REQUIRED ACTION - Each line from the first down to the one containing "- Task: single point" should be returned exactly as it appears below.

= = = = = = =

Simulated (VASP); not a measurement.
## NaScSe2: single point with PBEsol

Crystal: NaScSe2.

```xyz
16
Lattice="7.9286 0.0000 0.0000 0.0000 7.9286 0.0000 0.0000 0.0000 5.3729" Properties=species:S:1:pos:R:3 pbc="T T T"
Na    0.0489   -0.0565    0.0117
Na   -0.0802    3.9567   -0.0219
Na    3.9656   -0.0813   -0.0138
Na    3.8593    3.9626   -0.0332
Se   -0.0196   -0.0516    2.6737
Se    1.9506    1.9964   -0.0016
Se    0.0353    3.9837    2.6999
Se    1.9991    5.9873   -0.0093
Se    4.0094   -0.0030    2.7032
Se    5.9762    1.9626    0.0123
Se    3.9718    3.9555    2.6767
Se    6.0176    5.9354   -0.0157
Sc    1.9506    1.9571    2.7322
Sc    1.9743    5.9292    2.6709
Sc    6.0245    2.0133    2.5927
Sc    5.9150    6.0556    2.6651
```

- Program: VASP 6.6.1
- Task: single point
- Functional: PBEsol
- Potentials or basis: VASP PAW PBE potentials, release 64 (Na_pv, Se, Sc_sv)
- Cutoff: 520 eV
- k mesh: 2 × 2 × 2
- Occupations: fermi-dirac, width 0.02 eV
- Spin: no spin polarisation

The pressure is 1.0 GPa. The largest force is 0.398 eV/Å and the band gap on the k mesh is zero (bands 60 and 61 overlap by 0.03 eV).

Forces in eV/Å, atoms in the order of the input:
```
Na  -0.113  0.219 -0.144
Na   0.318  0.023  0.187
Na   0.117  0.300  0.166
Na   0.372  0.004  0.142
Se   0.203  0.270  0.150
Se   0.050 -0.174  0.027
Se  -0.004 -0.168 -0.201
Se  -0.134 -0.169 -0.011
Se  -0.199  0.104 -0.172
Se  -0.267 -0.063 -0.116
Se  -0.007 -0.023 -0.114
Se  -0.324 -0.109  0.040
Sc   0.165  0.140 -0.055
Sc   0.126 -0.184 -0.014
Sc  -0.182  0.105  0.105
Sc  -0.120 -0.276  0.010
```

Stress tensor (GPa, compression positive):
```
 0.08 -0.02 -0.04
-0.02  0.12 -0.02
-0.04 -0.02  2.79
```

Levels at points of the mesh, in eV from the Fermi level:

= = = = = = =

TASK SOLUTION -
Simulated (VASP); not a measurement.
## NaScSe2: single point with PBEsol

Crystal: NaScSe2.

```xyz
16
Lattice="7.9286 0.0000 0.0000 0.0000 7.9286 0.0000 0.0000 0.0000 5.3729" Properties=species:S:1:pos:R:3 pbc="T T T"
Na    0.0489   -0.0565    0.0117
Na   -0.0802    3.9567   -0.0219
Na    3.9656   -0.0813   -0.0138
Na    3.8593    3.9626   -0.0332
Se   -0.0196   -0.0516    2.6737
Se    1.9506    1.9964   -0.0016
Se    0.0353    3.9837    2.6999
Se    1.9991    5.9873   -0.0093
Se    4.0094   -0.0030    2.7032
Se    5.9762    1.9626    0.0123
Se    3.9718    3.9555    2.6767
Se    6.0176    5.9354   -0.0157
Sc    1.9506    1.9571    2.7322
Sc    1.9743    5.9292    2.6709
Sc    6.0245    2.0133    2.5927
Sc    5.9150    6.0556    2.6651
```

- Program: VASP 6.6.1
- Task: single point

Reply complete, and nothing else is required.